» **Activity**: Repeat the data exactly, so that every line matches the original.

» **Given information**:
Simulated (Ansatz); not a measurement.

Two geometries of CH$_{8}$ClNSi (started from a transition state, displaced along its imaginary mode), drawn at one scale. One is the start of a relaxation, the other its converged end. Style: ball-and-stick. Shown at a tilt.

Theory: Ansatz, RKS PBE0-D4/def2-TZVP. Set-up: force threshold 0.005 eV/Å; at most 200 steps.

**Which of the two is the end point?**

» **Answer space**:
Simulated (Ansatz); not a measurement.

Two geometries of CH$_{8}$ClNSi (started from a transition state, displaced along its imaginary mode), drawn at one scale. One is the start of a relaxation, the other its converged end. Style: ball-and-stick. Shown at a tilt.

Theory: Ansatz, RKS PBE0-D4/def2-TZVP. Set-up: force threshold 0.005 eV/Å; at most 200 steps.

**Which of the two is the end point?**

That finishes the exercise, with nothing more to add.